▶ [Activity] The records are to be copied exactly and in full.

▶ [Information supplied]
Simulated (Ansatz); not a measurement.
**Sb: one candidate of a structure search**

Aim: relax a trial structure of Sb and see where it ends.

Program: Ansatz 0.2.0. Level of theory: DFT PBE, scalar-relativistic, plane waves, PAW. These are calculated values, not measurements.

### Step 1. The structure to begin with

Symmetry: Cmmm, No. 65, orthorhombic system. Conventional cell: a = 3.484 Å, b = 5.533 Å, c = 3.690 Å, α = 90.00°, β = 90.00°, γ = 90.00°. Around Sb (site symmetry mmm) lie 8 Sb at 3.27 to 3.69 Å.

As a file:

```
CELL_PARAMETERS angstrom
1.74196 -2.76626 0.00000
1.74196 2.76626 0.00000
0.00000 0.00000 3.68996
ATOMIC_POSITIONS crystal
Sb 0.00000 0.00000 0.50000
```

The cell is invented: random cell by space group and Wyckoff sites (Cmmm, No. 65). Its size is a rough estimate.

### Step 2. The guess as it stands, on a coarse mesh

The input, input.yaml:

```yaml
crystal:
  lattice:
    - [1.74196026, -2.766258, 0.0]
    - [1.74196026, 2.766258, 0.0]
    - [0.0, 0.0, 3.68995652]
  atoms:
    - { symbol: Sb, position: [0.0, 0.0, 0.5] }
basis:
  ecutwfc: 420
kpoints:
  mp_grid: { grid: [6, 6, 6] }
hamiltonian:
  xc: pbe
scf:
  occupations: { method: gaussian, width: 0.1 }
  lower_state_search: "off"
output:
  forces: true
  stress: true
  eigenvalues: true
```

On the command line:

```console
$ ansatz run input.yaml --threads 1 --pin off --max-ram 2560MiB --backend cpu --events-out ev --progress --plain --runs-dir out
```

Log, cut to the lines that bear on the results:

▶ [Your solution]
Simulated (Ansatz); not a measurement.
**Sb: one candidate of a structure search**

Aim: relax a trial structure of Sb and see where it ends.

Program: Ansatz 0.2.0. Level of theory: DFT PBE, scalar-relativistic, plane waves, PAW. These are calculated values, not measurements.

### Step 1. The structure to begin with

Symmetry: Cmmm, No. 65, orthorhombic system. Conventional cell: a = 3.484 Å, b = 5.533 Å, c = 3.690 Å, α = 90.00°, β = 90.00°, γ = 90.00°. Around Sb (site symmetry mmm) lie 8 Sb at 3.27 to 3.69 Å.

As a file:

```
CELL_PARAMETERS angstrom
1.74196 -2.76626 0.00000
1.74196 2.76626 0.00000
0.00000 0.00000 3.68996
ATOMIC_POSITIONS crystal
Sb 0.00000 0.00000 0.50000
```

The cell is invented: random cell by space group and Wyckoff sites (Cmmm, No. 65). Its size is a rough estimate.

### Step 2. The guess as it stands, on a coarse mesh

The input, input.yaml:

```yaml
crystal:
  lattice:
    - [1.74196026, -2.766258, 0.0]
    - [1.74196026, 2.766258, 0.0]
    - [0.0, 0.0, 3.68995652]
  atoms:
    - { symbol: Sb, position: [0.0, 0.0, 0.5] }
basis:
  ecutwfc: 420
kpoints:
  mp_grid: { grid: [6, 6, 6] }
hamiltonian:
  xc: pbe
scf:
  occupations: { method: gaussian, width: 0.1 }
  lower_state_search: "off"
output:
  forces: true
  stress: true
  eigenvalues: true
```

On the command line:

```console
$ ansatz run input.yaml --threads 1 --pin off --max-ram 2560MiB --backend cpu --events-out ev --progress --plain --runs-dir out
```

Log, cut to the lines that bear on the results:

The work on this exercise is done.